━━━━━━━━━━━━━━━━━━━━━━━━━━━━━━

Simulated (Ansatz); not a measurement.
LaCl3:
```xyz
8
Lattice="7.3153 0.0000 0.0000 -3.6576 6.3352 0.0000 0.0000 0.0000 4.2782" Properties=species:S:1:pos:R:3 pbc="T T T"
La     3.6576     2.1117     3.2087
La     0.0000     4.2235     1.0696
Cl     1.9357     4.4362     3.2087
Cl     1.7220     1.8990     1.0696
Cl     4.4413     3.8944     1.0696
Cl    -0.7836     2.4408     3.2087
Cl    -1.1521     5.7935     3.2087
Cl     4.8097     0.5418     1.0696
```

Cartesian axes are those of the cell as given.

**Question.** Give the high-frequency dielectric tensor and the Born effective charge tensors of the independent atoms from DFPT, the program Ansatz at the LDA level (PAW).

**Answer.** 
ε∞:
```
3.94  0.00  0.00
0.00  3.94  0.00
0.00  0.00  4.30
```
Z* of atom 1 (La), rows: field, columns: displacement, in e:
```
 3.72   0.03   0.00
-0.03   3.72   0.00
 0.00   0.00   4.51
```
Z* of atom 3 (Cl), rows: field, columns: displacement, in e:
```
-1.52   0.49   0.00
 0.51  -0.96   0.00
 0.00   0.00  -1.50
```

━━━━━━━━━━━━━━━━━━━━━━━━━━━━━━

Reproduce the entries exactly, but only from their first line to the line holding "LDA level (PAW).", with that last line kept.

EXERCISE SOLUTION:
Simulated (Ansatz); not a measurement.
LaCl3:
```xyz
8
Lattice="7.3153 0.0000 0.0000 -3.6576 6.3352 0.0000 0.0000 0.0000 4.2782" Properties=species:S:1:pos:R:3 pbc="T T T"
La     3.6576     2.1117     3.2087
La     0.0000     4.2235     1.0696
Cl     1.9357     4.4362     3.2087
Cl     1.7220     1.8990     1.0696
Cl     4.4413     3.8944     1.0696
Cl    -0.7836     2.4408     3.2087
Cl    -1.1521     5.7935     3.2087
Cl     4.8097     0.5418     1.0696
```

Cartesian axes are those of the cell as given.

**Question.** Give the high-frequency dielectric tensor and the Born effective charge tensors of the independent atoms from DFPT, the program Ansatz at the LDA level (PAW).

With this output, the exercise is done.